* [Requirement]
Starting with the first line below, reproduce each line exactly until you have included the one bearing "Question: Which of the two is the end point?".

########################################

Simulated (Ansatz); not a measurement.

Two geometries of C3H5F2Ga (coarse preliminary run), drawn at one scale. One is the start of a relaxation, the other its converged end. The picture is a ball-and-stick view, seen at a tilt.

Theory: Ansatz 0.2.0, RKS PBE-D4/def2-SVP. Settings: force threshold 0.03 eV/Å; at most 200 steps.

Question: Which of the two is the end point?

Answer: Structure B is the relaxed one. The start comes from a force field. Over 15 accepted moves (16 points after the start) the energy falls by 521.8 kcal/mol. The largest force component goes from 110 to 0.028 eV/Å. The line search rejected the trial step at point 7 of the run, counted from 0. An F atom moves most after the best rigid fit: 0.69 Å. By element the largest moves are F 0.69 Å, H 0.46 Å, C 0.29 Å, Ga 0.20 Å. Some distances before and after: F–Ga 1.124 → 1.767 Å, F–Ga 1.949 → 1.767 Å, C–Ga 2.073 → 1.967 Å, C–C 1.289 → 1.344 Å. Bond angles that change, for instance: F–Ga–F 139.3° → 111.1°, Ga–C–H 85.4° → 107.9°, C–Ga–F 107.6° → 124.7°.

########################################

* [Expected answer]
Simulated (Ansatz); not a measurement.

Two geometries of C3H5F2Ga (coarse preliminary run), drawn at one scale. One is the start of a relaxation, the other its converged end. The picture is a ball-and-stick view, seen at a tilt.

Theory: Ansatz 0.2.0, RKS PBE-D4/def2-SVP. Settings: force threshold 0.03 eV/Å; at most 200 steps.

Question: Which of the two is the end point?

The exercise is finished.